- _Assignment_:
Return the lines below exactly, from the first one through the line that has "Computed with Cantera". Leave out everything after it.

- _Information provided_:
_ _ _ _ _ _ _

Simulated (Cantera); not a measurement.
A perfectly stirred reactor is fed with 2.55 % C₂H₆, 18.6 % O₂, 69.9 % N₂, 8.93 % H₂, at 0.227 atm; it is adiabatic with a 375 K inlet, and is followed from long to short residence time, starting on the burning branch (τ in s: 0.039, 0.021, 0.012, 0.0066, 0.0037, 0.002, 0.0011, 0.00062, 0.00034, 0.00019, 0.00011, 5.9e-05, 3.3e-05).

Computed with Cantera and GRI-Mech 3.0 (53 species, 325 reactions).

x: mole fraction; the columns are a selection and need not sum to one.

_ _ _ _ _ _ _

- _Problem solution_:
Simulated (Cantera); not a measurement.
A perfectly stirred reactor is fed with 2.55 % C₂H₆, 18.6 % O₂, 69.9 % N₂, 8.93 % H₂, at 0.227 atm; it is adiabatic with a 375 K inlet, and is followed from long to short residence time, starting on the burning branch (τ in s: 0.039, 0.021, 0.012, 0.0066, 0.0037, 0.002, 0.0011, 0.00062, 0.00034, 0.00019, 0.00011, 5.9e-05, 3.3e-05).

Computed with Cantera and GRI-Mech 3.0 (53 species, 325 reactions).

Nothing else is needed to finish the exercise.